(THE DATA begins)
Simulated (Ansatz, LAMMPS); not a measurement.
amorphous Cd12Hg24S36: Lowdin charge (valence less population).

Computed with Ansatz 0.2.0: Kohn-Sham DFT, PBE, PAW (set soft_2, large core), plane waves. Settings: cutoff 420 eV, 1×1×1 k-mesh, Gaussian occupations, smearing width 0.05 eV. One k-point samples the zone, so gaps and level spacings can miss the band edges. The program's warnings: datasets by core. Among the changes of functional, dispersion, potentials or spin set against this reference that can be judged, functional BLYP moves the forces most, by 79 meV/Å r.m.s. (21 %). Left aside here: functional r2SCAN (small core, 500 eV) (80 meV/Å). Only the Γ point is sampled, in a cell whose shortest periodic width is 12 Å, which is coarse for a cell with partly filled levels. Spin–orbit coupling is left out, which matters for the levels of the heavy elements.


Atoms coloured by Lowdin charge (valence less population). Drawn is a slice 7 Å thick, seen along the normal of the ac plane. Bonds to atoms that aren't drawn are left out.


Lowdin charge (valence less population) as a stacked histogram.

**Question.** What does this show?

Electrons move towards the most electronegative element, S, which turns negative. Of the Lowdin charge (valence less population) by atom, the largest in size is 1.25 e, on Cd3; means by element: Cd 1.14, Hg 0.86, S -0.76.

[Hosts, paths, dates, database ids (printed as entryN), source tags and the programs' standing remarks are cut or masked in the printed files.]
(THE DATA ends)

**ASSIGNED TASK:**
The required output is the exact run of lines from the beginning of the listing above to the line that contains "amorphous Cd12Hg24S36: Lowdin", inclusive of both.

**ANSWER AREA:**
Simulated (Ansatz, LAMMPS); not a measurement.
amorphous Cd12Hg24S36: Lowdin charge (valence less population).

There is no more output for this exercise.